Start of Block
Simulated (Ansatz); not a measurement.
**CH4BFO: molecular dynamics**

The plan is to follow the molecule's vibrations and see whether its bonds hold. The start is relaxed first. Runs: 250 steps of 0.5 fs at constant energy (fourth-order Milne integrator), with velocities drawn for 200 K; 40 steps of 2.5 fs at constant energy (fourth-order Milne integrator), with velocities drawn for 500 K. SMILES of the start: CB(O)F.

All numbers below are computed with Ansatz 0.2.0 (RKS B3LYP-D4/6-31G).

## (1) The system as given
End of Block

Nothing in the data should be left out when you retype it exactly.

▶ Task response:
Simulated (Ansatz); not a measurement.
**CH4BFO: molecular dynamics**

The plan is to follow the molecule's vibrations and see whether its bonds hold. The start is relaxed first. Runs: 250 steps of 0.5 fs at constant energy (fourth-order Milne integrator), with velocities drawn for 200 K; 40 steps of 2.5 fs at constant energy (fourth-order Milne integrator), with velocities drawn for 500 K. SMILES of the start: CB(O)F.

All numbers below are computed with Ansatz 0.2.0 (RKS B3LYP-D4/6-31G).

## (1) The system as given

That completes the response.